▶ Work instruction: Nothing outside the stretch is wanted. Repeat exactly the lines of the listing below from the one that contains "B 3 | 2.78 |" through the one that contains "4 | 16.57 |", both ends included.

▶ Data shown:
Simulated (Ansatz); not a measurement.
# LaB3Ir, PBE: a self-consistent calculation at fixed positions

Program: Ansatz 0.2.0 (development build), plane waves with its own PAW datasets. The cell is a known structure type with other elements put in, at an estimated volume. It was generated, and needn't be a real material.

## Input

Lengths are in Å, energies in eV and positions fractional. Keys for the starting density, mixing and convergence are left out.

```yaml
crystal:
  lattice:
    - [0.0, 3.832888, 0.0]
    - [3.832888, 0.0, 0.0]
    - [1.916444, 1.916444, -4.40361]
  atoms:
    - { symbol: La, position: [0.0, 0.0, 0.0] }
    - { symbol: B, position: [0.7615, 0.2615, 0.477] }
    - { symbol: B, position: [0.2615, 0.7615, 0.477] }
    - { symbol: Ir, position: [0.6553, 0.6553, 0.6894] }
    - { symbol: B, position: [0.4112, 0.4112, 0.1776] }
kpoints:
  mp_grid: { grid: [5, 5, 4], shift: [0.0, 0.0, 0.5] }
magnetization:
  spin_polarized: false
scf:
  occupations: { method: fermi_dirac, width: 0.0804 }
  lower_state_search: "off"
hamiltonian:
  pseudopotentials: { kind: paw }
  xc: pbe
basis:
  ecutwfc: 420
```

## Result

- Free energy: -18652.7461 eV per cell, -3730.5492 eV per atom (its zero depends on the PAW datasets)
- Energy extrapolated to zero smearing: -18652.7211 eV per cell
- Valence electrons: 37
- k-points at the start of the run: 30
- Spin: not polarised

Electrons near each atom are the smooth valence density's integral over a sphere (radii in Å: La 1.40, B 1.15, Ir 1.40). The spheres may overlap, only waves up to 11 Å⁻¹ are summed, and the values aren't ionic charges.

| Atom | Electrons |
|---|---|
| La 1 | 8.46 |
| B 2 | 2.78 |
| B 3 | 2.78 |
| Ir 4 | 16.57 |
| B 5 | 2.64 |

▶ Problem solution:
| B 3 | 2.78 |
| Ir 4 | 16.57 |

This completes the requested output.